What you return should be the lines from the first line of the records below through the line holding "Answer: V₀ = 17.20", unchanged.

** Opening Given records block **
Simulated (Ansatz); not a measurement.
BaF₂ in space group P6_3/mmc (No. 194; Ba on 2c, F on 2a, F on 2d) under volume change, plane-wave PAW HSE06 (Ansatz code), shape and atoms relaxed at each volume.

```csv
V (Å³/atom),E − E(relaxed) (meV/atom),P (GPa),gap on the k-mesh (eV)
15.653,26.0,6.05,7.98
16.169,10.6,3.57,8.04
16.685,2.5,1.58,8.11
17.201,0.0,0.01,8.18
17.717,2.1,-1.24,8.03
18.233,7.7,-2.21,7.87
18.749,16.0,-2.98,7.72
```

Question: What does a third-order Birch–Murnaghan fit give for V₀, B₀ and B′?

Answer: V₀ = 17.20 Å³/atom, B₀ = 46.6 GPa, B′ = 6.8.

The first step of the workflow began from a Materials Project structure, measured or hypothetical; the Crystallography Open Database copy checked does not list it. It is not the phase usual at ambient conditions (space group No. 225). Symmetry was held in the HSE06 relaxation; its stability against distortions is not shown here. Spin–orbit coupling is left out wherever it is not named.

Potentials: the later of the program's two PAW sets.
** Closing Given records block **

Exercise answer ::
Simulated (Ansatz); not a measurement.
BaF₂ in space group P6_3/mmc (No. 194; Ba on 2c, F on 2a, F on 2d) under volume change, plane-wave PAW HSE06 (Ansatz code), shape and atoms relaxed at each volume.

```csv
V (Å³/atom),E − E(relaxed) (meV/atom),P (GPa),gap on the k-mesh (eV)
15.653,26.0,6.05,7.98
16.169,10.6,3.57,8.04
16.685,2.5,1.58,8.11
17.201,0.0,0.01,8.18
17.717,2.1,-1.24,8.03
18.233,7.7,-2.21,7.87
18.749,16.0,-2.98,7.72
```

Question: What does a third-order Birch–Murnaghan fit give for V₀, B₀ and B′?

Answer: V₀ = 17.20 Å³/atom, B₀ = 46.6 GPa, B′ = 6.8.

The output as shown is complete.